Assigned task.
Start at the first line of the material below and retype each line through the one containing "PySCF and tblite.", exactly.

════════════════

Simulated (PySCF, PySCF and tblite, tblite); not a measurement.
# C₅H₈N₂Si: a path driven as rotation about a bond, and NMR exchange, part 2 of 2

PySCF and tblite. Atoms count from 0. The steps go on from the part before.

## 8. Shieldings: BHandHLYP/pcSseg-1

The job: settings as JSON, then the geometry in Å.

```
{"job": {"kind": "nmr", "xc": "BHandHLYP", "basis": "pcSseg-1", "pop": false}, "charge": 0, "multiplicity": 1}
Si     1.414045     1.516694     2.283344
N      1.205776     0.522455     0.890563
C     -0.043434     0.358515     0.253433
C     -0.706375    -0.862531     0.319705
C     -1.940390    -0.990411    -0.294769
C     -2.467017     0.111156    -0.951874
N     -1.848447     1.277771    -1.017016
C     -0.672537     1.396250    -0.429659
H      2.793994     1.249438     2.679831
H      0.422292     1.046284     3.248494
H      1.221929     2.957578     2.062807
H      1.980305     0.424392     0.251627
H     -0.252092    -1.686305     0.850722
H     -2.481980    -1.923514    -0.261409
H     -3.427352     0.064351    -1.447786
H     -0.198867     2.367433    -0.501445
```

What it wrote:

════════════════

Response box.
Simulated (PySCF, PySCF and tblite, tblite); not a measurement.
# C₅H₈N₂Si: a path driven as rotation about a bond, and NMR exchange, part 2 of 2

PySCF and tblite. Atoms count from 0. The steps go on from the part before.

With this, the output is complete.